Work order: Scan the records below for the line containing "- Energy extrapolated" and the line containing "- Valence electrons: 164". Copy both, plus every line between, exactly.

======
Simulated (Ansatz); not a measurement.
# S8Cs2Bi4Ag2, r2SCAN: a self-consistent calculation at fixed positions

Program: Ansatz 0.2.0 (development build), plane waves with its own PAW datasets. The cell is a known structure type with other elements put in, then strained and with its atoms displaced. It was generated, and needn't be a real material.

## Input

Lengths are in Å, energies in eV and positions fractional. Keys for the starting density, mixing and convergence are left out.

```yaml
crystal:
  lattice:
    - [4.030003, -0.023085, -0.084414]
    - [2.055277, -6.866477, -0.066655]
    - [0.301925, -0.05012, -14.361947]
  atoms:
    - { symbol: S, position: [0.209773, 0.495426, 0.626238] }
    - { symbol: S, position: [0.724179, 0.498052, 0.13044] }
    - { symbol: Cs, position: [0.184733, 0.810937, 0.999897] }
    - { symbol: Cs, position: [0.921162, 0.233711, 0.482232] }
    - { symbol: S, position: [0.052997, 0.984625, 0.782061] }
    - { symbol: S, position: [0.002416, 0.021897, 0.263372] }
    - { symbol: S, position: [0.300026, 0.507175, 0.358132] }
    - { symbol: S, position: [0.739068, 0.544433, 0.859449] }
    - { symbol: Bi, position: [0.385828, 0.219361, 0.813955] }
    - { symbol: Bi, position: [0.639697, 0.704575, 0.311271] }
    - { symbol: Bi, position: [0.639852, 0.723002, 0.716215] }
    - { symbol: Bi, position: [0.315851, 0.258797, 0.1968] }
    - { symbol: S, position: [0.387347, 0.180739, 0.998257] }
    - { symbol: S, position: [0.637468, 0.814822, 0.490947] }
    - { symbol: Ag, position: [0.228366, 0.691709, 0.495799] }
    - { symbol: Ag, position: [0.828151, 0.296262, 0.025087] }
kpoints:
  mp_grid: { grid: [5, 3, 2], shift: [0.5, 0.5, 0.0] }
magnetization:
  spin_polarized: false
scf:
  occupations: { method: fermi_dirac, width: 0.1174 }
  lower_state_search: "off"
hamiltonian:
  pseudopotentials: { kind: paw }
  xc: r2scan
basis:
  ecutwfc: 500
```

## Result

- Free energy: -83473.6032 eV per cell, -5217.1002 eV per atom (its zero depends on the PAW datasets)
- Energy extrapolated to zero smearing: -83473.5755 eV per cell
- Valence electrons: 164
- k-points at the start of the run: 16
======

Written solution:
- Energy extrapolated to zero smearing: -83473.5755 eV per cell
- Valence electrons: 164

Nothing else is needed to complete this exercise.